* **Task item**
Start the output with the opening line of the listing below and continue, reproducing each line exactly, up to and including the line that contains "We look at the".

=== Begin Enclosure ===
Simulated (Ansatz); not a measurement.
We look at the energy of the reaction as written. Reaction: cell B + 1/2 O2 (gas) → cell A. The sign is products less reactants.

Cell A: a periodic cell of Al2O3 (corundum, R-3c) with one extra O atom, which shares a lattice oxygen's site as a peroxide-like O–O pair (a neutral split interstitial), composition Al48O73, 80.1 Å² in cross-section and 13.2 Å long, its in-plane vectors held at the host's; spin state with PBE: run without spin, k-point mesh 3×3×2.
=== End Enclosure ===

* **Task result**
Simulated (Ansatz); not a measurement.
We look at the energy of the reaction as written. Reaction: cell B + 1/2 O2 (gas) → cell A. The sign is products less reactants.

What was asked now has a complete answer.